**Exercise**
Print out the entries below with no edits.

**Data for review**
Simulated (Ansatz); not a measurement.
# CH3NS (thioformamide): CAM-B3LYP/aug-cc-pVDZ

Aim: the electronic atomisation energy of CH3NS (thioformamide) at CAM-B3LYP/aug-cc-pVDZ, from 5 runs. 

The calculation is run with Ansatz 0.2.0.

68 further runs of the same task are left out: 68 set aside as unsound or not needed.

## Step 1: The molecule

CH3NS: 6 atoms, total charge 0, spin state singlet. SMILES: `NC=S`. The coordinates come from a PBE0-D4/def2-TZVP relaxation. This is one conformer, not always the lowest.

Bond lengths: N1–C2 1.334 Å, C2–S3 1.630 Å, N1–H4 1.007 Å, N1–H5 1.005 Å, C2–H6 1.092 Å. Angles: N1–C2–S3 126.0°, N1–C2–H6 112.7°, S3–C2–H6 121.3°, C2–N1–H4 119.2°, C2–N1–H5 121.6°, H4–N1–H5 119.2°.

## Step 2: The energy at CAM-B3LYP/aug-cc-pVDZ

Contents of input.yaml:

**Task answer**
Simulated (Ansatz); not a measurement.
# CH3NS (thioformamide): CAM-B3LYP/aug-cc-pVDZ

Aim: the electronic atomisation energy of CH3NS (thioformamide) at CAM-B3LYP/aug-cc-pVDZ, from 5 runs. 

The calculation is run with Ansatz 0.2.0.

68 further runs of the same task are left out: 68 set aside as unsound or not needed.

## Step 1: The molecule

CH3NS: 6 atoms, total charge 0, spin state singlet. SMILES: `NC=S`. The coordinates come from a PBE0-D4/def2-TZVP relaxation. This is one conformer, not always the lowest.

Bond lengths: N1–C2 1.334 Å, C2–S3 1.630 Å, N1–H4 1.007 Å, N1–H5 1.005 Å, C2–H6 1.092 Å. Angles: N1–C2–S3 126.0°, N1–C2–H6 112.7°, S3–C2–H6 121.3°, C2–N1–H4 119.2°, C2–N1–H5 121.6°, H4–N1–H5 119.2°.

## Step 2: The energy at CAM-B3LYP/aug-cc-pVDZ

Contents of input.yaml:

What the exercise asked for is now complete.